> [Work task] Please restate the following records word for word.

> [Raw data]
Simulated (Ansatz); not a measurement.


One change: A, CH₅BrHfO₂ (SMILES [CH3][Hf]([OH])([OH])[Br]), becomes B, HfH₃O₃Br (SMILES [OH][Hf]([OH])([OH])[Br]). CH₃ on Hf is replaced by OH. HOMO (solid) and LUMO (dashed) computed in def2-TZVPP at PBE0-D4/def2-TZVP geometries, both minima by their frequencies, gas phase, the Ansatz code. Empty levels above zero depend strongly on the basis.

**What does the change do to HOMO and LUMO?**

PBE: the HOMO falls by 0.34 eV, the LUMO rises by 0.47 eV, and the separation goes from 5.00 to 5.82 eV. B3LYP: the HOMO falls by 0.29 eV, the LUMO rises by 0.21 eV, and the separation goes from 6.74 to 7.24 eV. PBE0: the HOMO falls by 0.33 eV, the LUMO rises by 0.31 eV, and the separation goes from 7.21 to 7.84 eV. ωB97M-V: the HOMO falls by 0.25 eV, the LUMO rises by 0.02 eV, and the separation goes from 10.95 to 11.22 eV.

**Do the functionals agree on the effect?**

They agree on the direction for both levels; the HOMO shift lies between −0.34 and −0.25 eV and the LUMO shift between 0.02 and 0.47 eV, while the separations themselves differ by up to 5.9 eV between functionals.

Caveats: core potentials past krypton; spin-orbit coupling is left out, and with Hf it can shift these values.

> [Task result]
Simulated (Ansatz); not a measurement.


One change: A, CH₅BrHfO₂ (SMILES [CH3][Hf]([OH])([OH])[Br]), becomes B, HfH₃O₃Br (SMILES [OH][Hf]([OH])([OH])[Br]). CH₃ on Hf is replaced by OH. HOMO (solid) and LUMO (dashed) computed in def2-TZVPP at PBE0-D4/def2-TZVP geometries, both minima by their frequencies, gas phase, the Ansatz code. Empty levels above zero depend strongly on the basis.

**What does the change do to HOMO and LUMO?**

PBE: the HOMO falls by 0.34 eV, the LUMO rises by 0.47 eV, and the separation goes from 5.00 to 5.82 eV. B3LYP: the HOMO falls by 0.29 eV, the LUMO rises by 0.21 eV, and the separation goes from 6.74 to 7.24 eV. PBE0: the HOMO falls by 0.33 eV, the LUMO rises by 0.31 eV, and the separation goes from 7.21 to 7.84 eV. ωB97M-V: the HOMO falls by 0.25 eV, the LUMO rises by 0.02 eV, and the separation goes from 10.95 to 11.22 eV.

**Do the functionals agree on the effect?**

They agree on the direction for both levels; the HOMO shift lies between −0.34 and −0.25 eV and the LUMO shift between 0.02 and 0.47 eV, while the separations themselves differ by up to 5.9 eV between functionals.

Caveats: core potentials past krypton; spin-orbit coupling is left out, and with Hf it can shift these values.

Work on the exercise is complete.